**Work order**.
Only the lines from the first line of the records through the line containing "-0.031 | +0.113 |" belong in the answer. Copy them exactly.

**Information**.
------------------------------------------------------------
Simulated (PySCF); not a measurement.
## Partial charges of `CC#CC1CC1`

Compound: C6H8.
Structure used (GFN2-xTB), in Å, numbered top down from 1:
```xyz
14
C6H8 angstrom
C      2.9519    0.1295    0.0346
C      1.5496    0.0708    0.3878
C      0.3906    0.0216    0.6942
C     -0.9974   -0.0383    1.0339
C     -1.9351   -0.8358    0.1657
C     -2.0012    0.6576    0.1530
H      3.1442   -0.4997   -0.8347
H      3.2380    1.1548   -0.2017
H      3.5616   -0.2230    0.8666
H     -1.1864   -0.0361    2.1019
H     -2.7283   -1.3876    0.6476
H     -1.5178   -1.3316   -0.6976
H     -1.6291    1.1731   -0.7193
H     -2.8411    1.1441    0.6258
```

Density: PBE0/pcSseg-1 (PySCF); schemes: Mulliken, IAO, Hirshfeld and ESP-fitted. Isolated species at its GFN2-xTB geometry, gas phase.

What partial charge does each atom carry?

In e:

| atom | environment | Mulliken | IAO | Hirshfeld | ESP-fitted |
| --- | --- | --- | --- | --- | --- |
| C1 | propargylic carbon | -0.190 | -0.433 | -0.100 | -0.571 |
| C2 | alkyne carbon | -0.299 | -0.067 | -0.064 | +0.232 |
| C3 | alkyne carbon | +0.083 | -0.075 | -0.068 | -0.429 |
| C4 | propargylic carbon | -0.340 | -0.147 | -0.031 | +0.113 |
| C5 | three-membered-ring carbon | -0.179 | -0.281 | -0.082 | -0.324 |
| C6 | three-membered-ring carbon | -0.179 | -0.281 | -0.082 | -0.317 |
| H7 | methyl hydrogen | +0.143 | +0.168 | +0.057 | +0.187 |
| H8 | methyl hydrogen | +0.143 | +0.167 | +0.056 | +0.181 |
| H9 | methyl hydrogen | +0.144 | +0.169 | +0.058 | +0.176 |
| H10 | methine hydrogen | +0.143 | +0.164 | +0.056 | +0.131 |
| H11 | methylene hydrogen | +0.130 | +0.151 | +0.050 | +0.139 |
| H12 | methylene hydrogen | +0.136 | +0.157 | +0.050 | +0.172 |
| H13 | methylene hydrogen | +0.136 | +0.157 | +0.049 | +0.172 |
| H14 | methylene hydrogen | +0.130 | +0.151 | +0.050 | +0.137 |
------------------------------------------------------------

**Answer area**.
Simulated (PySCF); not a measurement.
## Partial charges of `CC#CC1CC1`

Compound: C6H8.
Structure used (GFN2-xTB), in Å, numbered top down from 1:
```xyz
14
C6H8 angstrom
C      2.9519    0.1295    0.0346
C      1.5496    0.0708    0.3878
C      0.3906    0.0216    0.6942
C     -0.9974   -0.0383    1.0339
C     -1.9351   -0.8358    0.1657
C     -2.0012    0.6576    0.1530
H      3.1442   -0.4997   -0.8347
H      3.2380    1.1548   -0.2017
H      3.5616   -0.2230    0.8666
H     -1.1864   -0.0361    2.1019
H     -2.7283   -1.3876    0.6476
H     -1.5178   -1.3316   -0.6976
H     -1.6291    1.1731   -0.7193
H     -2.8411    1.1441    0.6258
```

Density: PBE0/pcSseg-1 (PySCF); schemes: Mulliken, IAO, Hirshfeld and ESP-fitted. Isolated species at its GFN2-xTB geometry, gas phase.

What partial charge does each atom carry?

In e:

| atom | environment | Mulliken | IAO | Hirshfeld | ESP-fitted |
| --- | --- | --- | --- | --- | --- |
| C1 | propargylic carbon | -0.190 | -0.433 | -0.100 | -0.571 |
| C2 | alkyne carbon | -0.299 | -0.067 | -0.064 | +0.232 |
| C3 | alkyne carbon | +0.083 | -0.075 | -0.068 | -0.429 |
| C4 | propargylic carbon | -0.340 | -0.147 | -0.031 | +0.113 |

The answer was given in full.